DATA EXTRACTS START
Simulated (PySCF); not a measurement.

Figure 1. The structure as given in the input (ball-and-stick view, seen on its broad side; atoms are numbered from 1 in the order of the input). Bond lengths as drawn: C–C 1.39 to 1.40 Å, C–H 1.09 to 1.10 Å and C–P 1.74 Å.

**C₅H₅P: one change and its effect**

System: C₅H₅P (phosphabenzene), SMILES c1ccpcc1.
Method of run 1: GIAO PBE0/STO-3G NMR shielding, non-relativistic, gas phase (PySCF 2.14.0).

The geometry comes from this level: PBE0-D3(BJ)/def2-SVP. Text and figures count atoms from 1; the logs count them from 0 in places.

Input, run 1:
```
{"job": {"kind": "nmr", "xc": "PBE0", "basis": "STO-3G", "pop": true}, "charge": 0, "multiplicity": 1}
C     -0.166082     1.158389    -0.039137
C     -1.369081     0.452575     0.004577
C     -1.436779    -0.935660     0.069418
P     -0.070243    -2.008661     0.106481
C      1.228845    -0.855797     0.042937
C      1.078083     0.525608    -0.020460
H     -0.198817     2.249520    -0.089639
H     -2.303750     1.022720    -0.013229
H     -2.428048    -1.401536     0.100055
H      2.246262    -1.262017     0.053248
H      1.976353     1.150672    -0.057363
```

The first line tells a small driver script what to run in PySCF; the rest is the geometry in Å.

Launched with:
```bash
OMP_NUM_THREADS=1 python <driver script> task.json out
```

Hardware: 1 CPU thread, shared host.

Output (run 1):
DATA EXTRACTS END

Please reproduce, exactly as they appear above, the lines from the line containing "The geometry comes" up to and including the line containing "Hardware: 1 CPU thread, shared host.".

The geometry comes from this level: PBE0-D3(BJ)/def2-SVP. Text and figures count atoms from 1; the logs count them from 0 in places.

Input, run 1:
```
{"job": {"kind": "nmr", "xc": "PBE0", "basis": "STO-3G", "pop": true}, "charge": 0, "multiplicity": 1}
C     -0.166082     1.158389    -0.039137
C     -1.369081     0.452575     0.004577
C     -1.436779    -0.935660     0.069418
P     -0.070243    -2.008661     0.106481
C      1.228845    -0.855797     0.042937
C      1.078083     0.525608    -0.020460
H     -0.198817     2.249520    -0.089639
H     -2.303750     1.022720    -0.013229
H     -2.428048    -1.401536     0.100055
H      2.246262    -1.262017     0.053248
H      1.976353     1.150672    -0.057363
```

The first line tells a small driver script what to run in PySCF; the rest is the geometry in Å.

Launched with:
```bash
OMP_NUM_THREADS=1 python <driver script> task.json out
```

Hardware: 1 CPU thread, shared host.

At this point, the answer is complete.